● WORK INSTRUCTION
Copy out all the records exactly.

● GIVEN INFORMATION
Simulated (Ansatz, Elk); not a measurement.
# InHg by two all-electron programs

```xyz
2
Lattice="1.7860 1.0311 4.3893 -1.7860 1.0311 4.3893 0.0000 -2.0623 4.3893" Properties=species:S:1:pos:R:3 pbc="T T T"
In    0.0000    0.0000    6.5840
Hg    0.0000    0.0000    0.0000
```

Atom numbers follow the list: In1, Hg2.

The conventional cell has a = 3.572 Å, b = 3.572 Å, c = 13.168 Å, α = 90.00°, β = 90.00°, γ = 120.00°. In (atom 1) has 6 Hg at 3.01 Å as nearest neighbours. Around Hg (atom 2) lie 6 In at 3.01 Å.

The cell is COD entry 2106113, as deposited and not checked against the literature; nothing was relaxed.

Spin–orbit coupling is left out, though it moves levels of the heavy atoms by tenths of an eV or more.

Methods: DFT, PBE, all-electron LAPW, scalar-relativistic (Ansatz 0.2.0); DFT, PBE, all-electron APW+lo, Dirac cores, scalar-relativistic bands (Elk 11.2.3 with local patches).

● EXERCISE ANSWER
Simulated (Ansatz, Elk); not a measurement.
# InHg by two all-electron programs

```xyz
2
Lattice="1.7860 1.0311 4.3893 -1.7860 1.0311 4.3893 0.0000 -2.0623 4.3893" Properties=species:S:1:pos:R:3 pbc="T T T"
In    0.0000    0.0000    6.5840
Hg    0.0000    0.0000    0.0000
```

Atom numbers follow the list: In1, Hg2.

The conventional cell has a = 3.572 Å, b = 3.572 Å, c = 13.168 Å, α = 90.00°, β = 90.00°, γ = 120.00°. In (atom 1) has 6 Hg at 3.01 Å as nearest neighbours. Around Hg (atom 2) lie 6 In at 3.01 Å.

The cell is COD entry 2106113, as deposited and not checked against the literature; nothing was relaxed.

Spin–orbit coupling is left out, though it moves levels of the heavy atoms by tenths of an eV or more.

Methods: DFT, PBE, all-electron LAPW, scalar-relativistic (Ansatz 0.2.0); DFT, PBE, all-electron APW+lo, Dirac cores, scalar-relativistic bands (Elk 11.2.3 with local patches).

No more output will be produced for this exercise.